### WORK ITEM
Each and every line of the data must appear exactly as given.

### RECORDED INFORMATION
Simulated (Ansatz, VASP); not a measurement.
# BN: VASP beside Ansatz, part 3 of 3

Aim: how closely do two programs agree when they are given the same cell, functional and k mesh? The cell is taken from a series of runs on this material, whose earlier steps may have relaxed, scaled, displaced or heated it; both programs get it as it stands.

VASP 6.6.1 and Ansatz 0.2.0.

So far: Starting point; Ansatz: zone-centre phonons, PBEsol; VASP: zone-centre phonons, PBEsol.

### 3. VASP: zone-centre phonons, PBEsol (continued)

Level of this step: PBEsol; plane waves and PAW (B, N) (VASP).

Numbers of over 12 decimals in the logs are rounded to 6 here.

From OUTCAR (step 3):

### EXERCISE OUTPUT
Simulated (Ansatz, VASP); not a measurement.
# BN: VASP beside Ansatz, part 3 of 3

Aim: how closely do two programs agree when they are given the same cell, functional and k mesh? The cell is taken from a series of runs on this material, whose earlier steps may have relaxed, scaled, displaced or heated it; both programs get it as it stands.

VASP 6.6.1 and Ansatz 0.2.0.

So far: Starting point; Ansatz: zone-centre phonons, PBEsol; VASP: zone-centre phonons, PBEsol.

### 3. VASP: zone-centre phonons, PBEsol (continued)

Level of this step: PBEsol; plane waves and PAW (B, N) (VASP).

Numbers of over 12 decimals in the logs are rounded to 6 here.

From OUTCAR (step 3):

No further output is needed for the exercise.